**WORK INSTRUCTION**
Reproduce exactly the lines below from the one containing "### Step 1. The structure" through the one containing "### Step 2. Script", including both, and nothing else.

**DATASET RECORDS**

------------------------------------------------------------

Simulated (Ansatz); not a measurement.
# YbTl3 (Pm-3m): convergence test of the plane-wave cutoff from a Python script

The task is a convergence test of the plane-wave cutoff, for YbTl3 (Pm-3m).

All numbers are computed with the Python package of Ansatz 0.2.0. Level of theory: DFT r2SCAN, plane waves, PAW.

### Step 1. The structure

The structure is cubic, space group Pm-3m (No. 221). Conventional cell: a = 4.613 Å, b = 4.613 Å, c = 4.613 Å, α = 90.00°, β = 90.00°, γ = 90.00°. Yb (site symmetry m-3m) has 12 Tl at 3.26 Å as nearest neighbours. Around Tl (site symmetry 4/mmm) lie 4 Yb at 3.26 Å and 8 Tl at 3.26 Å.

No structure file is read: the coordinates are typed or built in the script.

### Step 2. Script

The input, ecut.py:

------------------------------------------------------------

**EXERCISE SOLUTION**
### Step 1. The structure

The structure is cubic, space group Pm-3m (No. 221). Conventional cell: a = 4.613 Å, b = 4.613 Å, c = 4.613 Å, α = 90.00°, β = 90.00°, γ = 90.00°. Yb (site symmetry m-3m) has 12 Tl at 3.26 Å as nearest neighbours. Around Tl (site symmetry 4/mmm) lie 4 Yb at 3.26 Å and 8 Tl at 3.26 Å.

No structure file is read: the coordinates are typed or built in the script.

### Step 2. Script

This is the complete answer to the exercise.